____________

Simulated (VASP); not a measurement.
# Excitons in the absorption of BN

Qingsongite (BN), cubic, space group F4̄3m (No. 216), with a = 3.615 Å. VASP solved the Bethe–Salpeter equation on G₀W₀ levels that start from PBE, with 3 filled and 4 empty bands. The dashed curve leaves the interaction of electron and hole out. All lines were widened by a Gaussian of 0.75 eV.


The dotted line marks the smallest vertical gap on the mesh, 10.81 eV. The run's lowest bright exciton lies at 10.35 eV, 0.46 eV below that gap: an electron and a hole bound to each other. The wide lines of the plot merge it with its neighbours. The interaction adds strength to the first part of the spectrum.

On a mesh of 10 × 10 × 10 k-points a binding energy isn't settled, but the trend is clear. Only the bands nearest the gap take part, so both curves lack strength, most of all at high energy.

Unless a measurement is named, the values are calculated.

____________

**Task item**
All of the listing above should be restated word for word.

**Exercise solution**
Simulated (VASP); not a measurement.
# Excitons in the absorption of BN

Qingsongite (BN), cubic, space group F4̄3m (No. 216), with a = 3.615 Å. VASP solved the Bethe–Salpeter equation on G₀W₀ levels that start from PBE, with 3 filled and 4 empty bands. The dashed curve leaves the interaction of electron and hole out. All lines were widened by a Gaussian of 0.75 eV.


The dotted line marks the smallest vertical gap on the mesh, 10.81 eV. The run's lowest bright exciton lies at 10.35 eV, 0.46 eV below that gap: an electron and a hole bound to each other. The wide lines of the plot merge it with its neighbours. The interaction adds strength to the first part of the spectrum.

On a mesh of 10 × 10 × 10 k-points a binding energy isn't settled, but the trend is clear. Only the bands nearest the gap take part, so both curves lack strength, most of all at high energy.

Unless a measurement is named, the values are calculated.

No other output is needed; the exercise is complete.